*** Opening Record extracts ***
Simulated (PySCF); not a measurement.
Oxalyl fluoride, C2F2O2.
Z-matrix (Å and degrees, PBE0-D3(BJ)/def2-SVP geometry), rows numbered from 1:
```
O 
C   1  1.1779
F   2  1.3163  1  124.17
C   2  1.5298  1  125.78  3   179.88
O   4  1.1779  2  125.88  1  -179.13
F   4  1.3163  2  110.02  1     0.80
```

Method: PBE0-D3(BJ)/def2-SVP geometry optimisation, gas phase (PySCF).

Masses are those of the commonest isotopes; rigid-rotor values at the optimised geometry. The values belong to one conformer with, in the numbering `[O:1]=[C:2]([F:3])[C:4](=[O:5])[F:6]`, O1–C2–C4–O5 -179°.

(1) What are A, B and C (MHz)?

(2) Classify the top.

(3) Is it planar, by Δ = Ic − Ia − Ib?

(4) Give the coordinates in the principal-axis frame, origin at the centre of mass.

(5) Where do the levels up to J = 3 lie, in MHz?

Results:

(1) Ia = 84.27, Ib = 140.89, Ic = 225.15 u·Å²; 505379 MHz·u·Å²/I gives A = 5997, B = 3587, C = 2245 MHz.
*** Closing Record extracts ***

◆ Work instruction ◆
Retype the records in their entirety, matching each one exactly.

◆ Task result ◆
Simulated (PySCF); not a measurement.
Oxalyl fluoride, C2F2O2.
Z-matrix (Å and degrees, PBE0-D3(BJ)/def2-SVP geometry), rows numbered from 1:
```
O 
C   1  1.1779
F   2  1.3163  1  124.17
C   2  1.5298  1  125.78  3   179.88
O   4  1.1779  2  125.88  1  -179.13
F   4  1.3163  2  110.02  1     0.80
```

Method: PBE0-D3(BJ)/def2-SVP geometry optimisation, gas phase (PySCF).

Masses are those of the commonest isotopes; rigid-rotor values at the optimised geometry. The values belong to one conformer with, in the numbering `[O:1]=[C:2]([F:3])[C:4](=[O:5])[F:6]`, O1–C2–C4–O5 -179°.

(1) What are A, B and C (MHz)?

(2) Classify the top.

(3) Is it planar, by Δ = Ic − Ia − Ib?

(4) Give the coordinates in the principal-axis frame, origin at the centre of mass.

(5) Where do the levels up to J = 3 lie, in MHz?

Results:

(1) Ia = 84.27, Ib = 140.89, Ic = 225.15 u·Å²; 505379 MHz·u·Å²/I gives A = 5997, B = 3587, C = 2245 MHz.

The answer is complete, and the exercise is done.